Top of Records supplied
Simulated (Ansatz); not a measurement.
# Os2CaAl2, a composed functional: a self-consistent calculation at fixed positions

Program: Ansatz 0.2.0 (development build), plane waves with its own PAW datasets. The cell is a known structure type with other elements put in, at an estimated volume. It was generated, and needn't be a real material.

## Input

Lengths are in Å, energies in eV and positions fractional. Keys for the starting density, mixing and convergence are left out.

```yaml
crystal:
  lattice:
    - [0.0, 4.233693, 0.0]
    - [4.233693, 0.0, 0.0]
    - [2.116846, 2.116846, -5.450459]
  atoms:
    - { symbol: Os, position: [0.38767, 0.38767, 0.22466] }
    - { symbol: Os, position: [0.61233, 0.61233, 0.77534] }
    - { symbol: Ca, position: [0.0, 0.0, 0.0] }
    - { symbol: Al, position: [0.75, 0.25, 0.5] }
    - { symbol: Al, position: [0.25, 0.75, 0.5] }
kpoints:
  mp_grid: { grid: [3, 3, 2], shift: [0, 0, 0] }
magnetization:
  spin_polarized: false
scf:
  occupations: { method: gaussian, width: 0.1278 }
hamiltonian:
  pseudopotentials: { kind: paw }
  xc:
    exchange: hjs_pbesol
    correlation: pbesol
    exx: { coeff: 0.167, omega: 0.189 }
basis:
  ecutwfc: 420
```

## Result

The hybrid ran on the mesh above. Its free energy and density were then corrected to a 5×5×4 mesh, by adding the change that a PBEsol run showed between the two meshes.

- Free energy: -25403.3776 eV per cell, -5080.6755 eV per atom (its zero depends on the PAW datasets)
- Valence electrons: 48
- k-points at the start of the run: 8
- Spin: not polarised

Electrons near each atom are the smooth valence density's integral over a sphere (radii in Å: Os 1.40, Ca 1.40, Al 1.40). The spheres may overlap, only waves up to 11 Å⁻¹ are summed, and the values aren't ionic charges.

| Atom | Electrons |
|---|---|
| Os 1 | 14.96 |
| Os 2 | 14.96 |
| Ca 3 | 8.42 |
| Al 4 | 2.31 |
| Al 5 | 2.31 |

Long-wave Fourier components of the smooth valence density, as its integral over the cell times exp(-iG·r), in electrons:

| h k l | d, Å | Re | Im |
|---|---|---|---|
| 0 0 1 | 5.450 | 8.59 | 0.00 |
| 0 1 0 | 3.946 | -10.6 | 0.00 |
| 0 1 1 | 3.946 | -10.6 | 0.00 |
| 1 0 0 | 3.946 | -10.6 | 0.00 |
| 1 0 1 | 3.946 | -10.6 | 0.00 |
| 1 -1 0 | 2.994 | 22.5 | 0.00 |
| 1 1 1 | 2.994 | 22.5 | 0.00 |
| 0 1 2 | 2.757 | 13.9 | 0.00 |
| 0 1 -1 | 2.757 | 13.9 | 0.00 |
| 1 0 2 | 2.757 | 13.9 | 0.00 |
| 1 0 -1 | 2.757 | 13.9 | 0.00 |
Bottom of Records supplied

== Activity ==
When you reach the line holding "Lengths are in" in the records above, begin reproducing exactly, stop after the line holding "Al 5 | 2.31 |", and output nothing else.

== Response ==
Lengths are in Å, energies in eV and positions fractional. Keys for the starting density, mixing and convergence are left out.

```yaml
crystal:
  lattice:
    - [0.0, 4.233693, 0.0]
    - [4.233693, 0.0, 0.0]
    - [2.116846, 2.116846, -5.450459]
  atoms:
    - { symbol: Os, position: [0.38767, 0.38767, 0.22466] }
    - { symbol: Os, position: [0.61233, 0.61233, 0.77534] }
    - { symbol: Ca, position: [0.0, 0.0, 0.0] }
    - { symbol: Al, position: [0.75, 0.25, 0.5] }
    - { symbol: Al, position: [0.25, 0.75, 0.5] }
kpoints:
  mp_grid: { grid: [3, 3, 2], shift: [0, 0, 0] }
magnetization:
  spin_polarized: false
scf:
  occupations: { method: gaussian, width: 0.1278 }
hamiltonian:
  pseudopotentials: { kind: paw }
  xc:
    exchange: hjs_pbesol
    correlation: pbesol
    exx: { coeff: 0.167, omega: 0.189 }
basis:
  ecutwfc: 420
```

## Result

The hybrid ran on the mesh above. Its free energy and density were then corrected to a 5×5×4 mesh, by adding the change that a PBEsol run showed between the two meshes.

- Free energy: -25403.3776 eV per cell, -5080.6755 eV per atom (its zero depends on the PAW datasets)
- Valence electrons: 48
- k-points at the start of the run: 8
- Spin: not polarised

Electrons near each atom are the smooth valence density's integral over a sphere (radii in Å: Os 1.40, Ca 1.40, Al 1.40). The spheres may overlap, only waves up to 11 Å⁻¹ are summed, and the values aren't ionic charges.

| Atom | Electrons |
|---|---|
| Os 1 | 14.96 |
| Os 2 | 14.96 |
| Ca 3 | 8.42 |
| Al 4 | 2.31 |
| Al 5 | 2.31 |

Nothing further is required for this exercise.